********

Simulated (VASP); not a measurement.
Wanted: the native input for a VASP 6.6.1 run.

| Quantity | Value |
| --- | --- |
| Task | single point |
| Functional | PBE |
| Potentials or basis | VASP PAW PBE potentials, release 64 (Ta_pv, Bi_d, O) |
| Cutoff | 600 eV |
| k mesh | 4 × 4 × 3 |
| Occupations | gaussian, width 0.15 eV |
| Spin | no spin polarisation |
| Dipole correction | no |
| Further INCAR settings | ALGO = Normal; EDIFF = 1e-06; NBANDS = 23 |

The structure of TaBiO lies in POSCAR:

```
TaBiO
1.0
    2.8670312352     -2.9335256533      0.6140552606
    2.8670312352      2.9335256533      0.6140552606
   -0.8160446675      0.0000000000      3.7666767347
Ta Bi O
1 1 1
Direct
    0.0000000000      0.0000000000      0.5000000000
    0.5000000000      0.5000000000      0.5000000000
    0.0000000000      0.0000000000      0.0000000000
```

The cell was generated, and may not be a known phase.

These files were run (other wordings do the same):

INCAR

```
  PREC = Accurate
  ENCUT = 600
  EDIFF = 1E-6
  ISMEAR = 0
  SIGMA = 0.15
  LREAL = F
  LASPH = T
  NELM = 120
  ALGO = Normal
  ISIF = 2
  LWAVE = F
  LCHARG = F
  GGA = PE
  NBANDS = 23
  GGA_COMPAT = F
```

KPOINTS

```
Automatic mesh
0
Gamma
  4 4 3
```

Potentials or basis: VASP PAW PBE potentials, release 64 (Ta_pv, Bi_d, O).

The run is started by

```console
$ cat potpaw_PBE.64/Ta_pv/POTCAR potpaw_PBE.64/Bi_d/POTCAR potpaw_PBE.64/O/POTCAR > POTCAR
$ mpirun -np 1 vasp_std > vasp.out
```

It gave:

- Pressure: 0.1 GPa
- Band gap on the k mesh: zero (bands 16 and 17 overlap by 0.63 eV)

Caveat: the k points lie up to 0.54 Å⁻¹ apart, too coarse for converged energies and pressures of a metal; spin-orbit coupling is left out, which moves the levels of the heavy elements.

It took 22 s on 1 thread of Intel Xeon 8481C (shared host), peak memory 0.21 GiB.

********

▶ **WORK INSTRUCTION**
Repeat the records above line by line, from the first line through the line that contains "Cutoff | 600 eV |".

▶ **TASK SOLUTION**
Simulated (VASP); not a measurement.
Wanted: the native input for a VASP 6.6.1 run.

| Quantity | Value |
| --- | --- |
| Task | single point |
| Functional | PBE |
| Potentials or basis | VASP PAW PBE potentials, release 64 (Ta_pv, Bi_d, O) |
| Cutoff | 600 eV |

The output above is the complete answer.